:::::
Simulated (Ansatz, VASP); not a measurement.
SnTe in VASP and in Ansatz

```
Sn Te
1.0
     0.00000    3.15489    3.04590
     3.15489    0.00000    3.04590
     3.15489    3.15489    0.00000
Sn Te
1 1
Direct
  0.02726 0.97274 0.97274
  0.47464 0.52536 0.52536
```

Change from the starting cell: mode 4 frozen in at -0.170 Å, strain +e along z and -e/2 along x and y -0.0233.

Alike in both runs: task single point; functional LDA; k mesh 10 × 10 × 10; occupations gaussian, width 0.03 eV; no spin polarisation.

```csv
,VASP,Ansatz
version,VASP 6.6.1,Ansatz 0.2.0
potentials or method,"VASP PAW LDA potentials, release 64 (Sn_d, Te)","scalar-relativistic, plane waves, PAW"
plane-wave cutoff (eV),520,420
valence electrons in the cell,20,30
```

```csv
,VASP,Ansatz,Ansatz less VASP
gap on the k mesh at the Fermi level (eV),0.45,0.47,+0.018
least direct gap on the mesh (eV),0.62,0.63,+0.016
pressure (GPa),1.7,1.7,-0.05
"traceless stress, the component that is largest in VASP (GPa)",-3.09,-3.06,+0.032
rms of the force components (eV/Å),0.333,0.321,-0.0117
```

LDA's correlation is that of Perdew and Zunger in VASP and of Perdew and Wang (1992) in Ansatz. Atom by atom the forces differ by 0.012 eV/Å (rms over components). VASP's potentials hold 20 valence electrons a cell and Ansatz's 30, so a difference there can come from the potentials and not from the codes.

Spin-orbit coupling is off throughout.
:::::

§ Work request:
Above are the entries; repeat their lines exactly, from the first through the one that contains "LDA's correlation is".

§ Response:
Simulated (Ansatz, VASP); not a measurement.
SnTe in VASP and in Ansatz

```
Sn Te
1.0
     0.00000    3.15489    3.04590
     3.15489    0.00000    3.04590
     3.15489    3.15489    0.00000
Sn Te
1 1
Direct
  0.02726 0.97274 0.97274
  0.47464 0.52536 0.52536
```

Change from the starting cell: mode 4 frozen in at -0.170 Å, strain +e along z and -e/2 along x and y -0.0233.

Alike in both runs: task single point; functional LDA; k mesh 10 × 10 × 10; occupations gaussian, width 0.03 eV; no spin polarisation.

```csv
,VASP,Ansatz
version,VASP 6.6.1,Ansatz 0.2.0
potentials or method,"VASP PAW LDA potentials, release 64 (Sn_d, Te)","scalar-relativistic, plane waves, PAW"
plane-wave cutoff (eV),520,420
valence electrons in the cell,20,30
```

```csv
,VASP,Ansatz,Ansatz less VASP
gap on the k mesh at the Fermi level (eV),0.45,0.47,+0.018
least direct gap on the mesh (eV),0.62,0.63,+0.016
pressure (GPa),1.7,1.7,-0.05
"traceless stress, the component that is largest in VASP (GPa)",-3.09,-3.06,+0.032
rms of the force components (eV/Å),0.333,0.321,-0.0117
```

LDA's correlation is that of Perdew and Zunger in VASP and of Perdew and Wang (1992) in Ansatz. Atom by atom the forces differ by 0.012 eV/Å (rms over components). VASP's potentials hold 20 valence electrons a cell and Ansatz's 30, so a difference there can come from the potentials and not from the codes.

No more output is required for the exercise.